■ EXCERPTED RECORDS ■
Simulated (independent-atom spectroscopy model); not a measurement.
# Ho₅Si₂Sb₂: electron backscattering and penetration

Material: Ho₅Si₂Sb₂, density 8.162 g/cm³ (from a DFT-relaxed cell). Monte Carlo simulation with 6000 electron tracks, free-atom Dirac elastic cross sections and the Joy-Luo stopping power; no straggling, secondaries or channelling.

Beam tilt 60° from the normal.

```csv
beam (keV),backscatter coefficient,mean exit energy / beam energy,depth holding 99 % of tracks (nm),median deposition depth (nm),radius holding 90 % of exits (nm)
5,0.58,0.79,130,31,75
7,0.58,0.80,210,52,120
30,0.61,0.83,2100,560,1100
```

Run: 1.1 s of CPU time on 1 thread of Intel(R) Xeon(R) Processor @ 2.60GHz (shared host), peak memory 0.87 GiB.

■ WORK ITEM ■
When you reach the line that contains "Material: Ho₅Si₂Sb₂, density", stop; that line and every line before it, from the very first line of the data, should be restated word for word.

■ PROBLEM SOLUTION ■
Simulated (independent-atom spectroscopy model); not a measurement.
# Ho₅Si₂Sb₂: electron backscattering and penetration

Material: Ho₅Si₂Sb₂, density 8.162 g/cm³ (from a DFT-relaxed cell). Monte Carlo simulation with 6000 electron tracks, free-atom Dirac elastic cross sections and the Joy-Luo stopping power; no straggling, secondaries or channelling.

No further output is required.